#####
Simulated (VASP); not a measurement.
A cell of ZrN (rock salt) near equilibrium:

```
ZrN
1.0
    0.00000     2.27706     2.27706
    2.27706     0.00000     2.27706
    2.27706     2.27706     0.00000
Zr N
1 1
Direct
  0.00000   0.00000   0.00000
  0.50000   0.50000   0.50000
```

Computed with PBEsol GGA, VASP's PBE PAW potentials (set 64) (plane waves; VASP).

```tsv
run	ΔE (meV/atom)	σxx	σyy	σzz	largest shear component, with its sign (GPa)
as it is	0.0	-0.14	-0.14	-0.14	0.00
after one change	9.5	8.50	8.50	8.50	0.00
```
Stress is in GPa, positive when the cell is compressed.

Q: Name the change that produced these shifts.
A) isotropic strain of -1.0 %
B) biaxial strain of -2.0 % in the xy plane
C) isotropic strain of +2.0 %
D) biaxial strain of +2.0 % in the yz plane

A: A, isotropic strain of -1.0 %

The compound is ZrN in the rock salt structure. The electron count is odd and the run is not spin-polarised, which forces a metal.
#####

Assigned task:
Each entry must appear again in the answer exactly as written.

Task output:
Simulated (VASP); not a measurement.
A cell of ZrN (rock salt) near equilibrium:

```
ZrN
1.0
    0.00000     2.27706     2.27706
    2.27706     0.00000     2.27706
    2.27706     2.27706     0.00000
Zr N
1 1
Direct
  0.00000   0.00000   0.00000
  0.50000   0.50000   0.50000
```

Computed with PBEsol GGA, VASP's PBE PAW potentials (set 64) (plane waves; VASP).

```tsv
run	ΔE (meV/atom)	σxx	σyy	σzz	largest shear component, with its sign (GPa)
as it is	0.0	-0.14	-0.14	-0.14	0.00
after one change	9.5	8.50	8.50	8.50	0.00
```
Stress is in GPa, positive when the cell is compressed.

Q: Name the change that produced these shifts.
A) isotropic strain of -1.0 %
B) biaxial strain of -2.0 % in the xy plane
C) isotropic strain of +2.0 %
D) biaxial strain of +2.0 % in the yz plane

A: A, isotropic strain of -1.0 %

The compound is ZrN in the rock salt structure. The electron count is odd and the run is not spin-polarised, which forces a metal.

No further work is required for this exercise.